## BRIEF
Your task is to transcribe the material that follows, line by line and exactly.

## DATA FOR ANALYSIS
[Start of section]
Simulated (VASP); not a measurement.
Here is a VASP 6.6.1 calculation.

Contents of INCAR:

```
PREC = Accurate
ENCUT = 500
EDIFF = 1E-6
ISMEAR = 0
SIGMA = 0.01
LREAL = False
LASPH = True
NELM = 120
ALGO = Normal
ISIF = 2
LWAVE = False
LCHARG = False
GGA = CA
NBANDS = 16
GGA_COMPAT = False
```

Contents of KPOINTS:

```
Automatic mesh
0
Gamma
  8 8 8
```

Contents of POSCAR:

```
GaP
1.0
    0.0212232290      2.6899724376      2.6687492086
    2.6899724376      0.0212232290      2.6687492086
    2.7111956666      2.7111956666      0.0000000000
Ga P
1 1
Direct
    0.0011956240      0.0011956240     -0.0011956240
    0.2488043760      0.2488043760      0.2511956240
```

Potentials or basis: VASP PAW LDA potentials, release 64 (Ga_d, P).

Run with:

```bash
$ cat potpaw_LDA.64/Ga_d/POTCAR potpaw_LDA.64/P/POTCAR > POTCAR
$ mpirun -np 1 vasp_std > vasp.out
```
[End of section]

## EXERCISE ANSWER
Simulated (VASP); not a measurement.
Here is a VASP 6.6.1 calculation.

Contents of INCAR:

```
PREC = Accurate
ENCUT = 500
EDIFF = 1E-6
ISMEAR = 0
SIGMA = 0.01
LREAL = False
LASPH = True
NELM = 120
ALGO = Normal
ISIF = 2
LWAVE = False
LCHARG = False
GGA = CA
NBANDS = 16
GGA_COMPAT = False
```

Contents of KPOINTS:

```
Automatic mesh
0
Gamma
  8 8 8
```

Contents of POSCAR:

```
GaP
1.0
    0.0212232290      2.6899724376      2.6687492086
    2.6899724376      0.0212232290      2.6687492086
    2.7111956666      2.7111956666      0.0000000000
Ga P
1 1
Direct
    0.0011956240      0.0011956240     -0.0011956240
    0.2488043760      0.2488043760      0.2511956240
```

Potentials or basis: VASP PAW LDA potentials, release 64 (Ga_d, P).

Run with:

```bash
$ cat potpaw_LDA.64/Ga_d/POTCAR potpaw_LDA.64/P/POTCAR > POTCAR
$ mpirun -np 1 vasp_std > vasp.out
```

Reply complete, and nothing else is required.